- _WORK TASK_: Retype the material so that each line matches the original exactly.

-- SUPPLIED DATA follows --

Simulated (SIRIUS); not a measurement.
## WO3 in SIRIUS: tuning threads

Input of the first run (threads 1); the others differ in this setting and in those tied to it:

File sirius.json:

-- SUPPLIED DATA concluded --

- _WRITTEN ANSWER_:
Simulated (SIRIUS); not a measurement.
## WO3 in SIRIUS: tuning threads

Input of the first run (threads 1); the others differ in this setting and in those tied to it:

File sirius.json:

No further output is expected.